* **Brief**:
Can you write out the whole listing exactly?

* **Extracted records**:
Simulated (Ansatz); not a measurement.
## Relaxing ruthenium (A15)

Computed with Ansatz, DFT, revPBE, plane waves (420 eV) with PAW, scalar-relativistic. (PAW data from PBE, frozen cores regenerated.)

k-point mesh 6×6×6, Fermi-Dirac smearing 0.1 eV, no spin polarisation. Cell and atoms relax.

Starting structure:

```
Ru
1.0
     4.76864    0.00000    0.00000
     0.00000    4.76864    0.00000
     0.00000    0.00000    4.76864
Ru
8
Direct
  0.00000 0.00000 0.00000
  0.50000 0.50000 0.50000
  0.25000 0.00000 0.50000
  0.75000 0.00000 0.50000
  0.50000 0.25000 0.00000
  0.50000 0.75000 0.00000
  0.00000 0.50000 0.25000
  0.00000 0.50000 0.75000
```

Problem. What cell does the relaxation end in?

* **Written solution**:
Simulated (Ansatz); not a measurement.
## Relaxing ruthenium (A15)

Computed with Ansatz, DFT, revPBE, plane waves (420 eV) with PAW, scalar-relativistic. (PAW data from PBE, frozen cores regenerated.)

k-point mesh 6×6×6, Fermi-Dirac smearing 0.1 eV, no spin polarisation. Cell and atoms relax.

Starting structure:

```
Ru
1.0
     4.76864    0.00000    0.00000
     0.00000    4.76864    0.00000
     0.00000    0.00000    4.76864
Ru
8
Direct
  0.00000 0.00000 0.00000
  0.50000 0.50000 0.50000
  0.25000 0.00000 0.50000
  0.75000 0.00000 0.50000
  0.50000 0.25000 0.00000
  0.50000 0.75000 0.00000
  0.00000 0.50000 0.25000
  0.00000 0.50000 0.75000
```

Problem. What cell does the relaxation end in?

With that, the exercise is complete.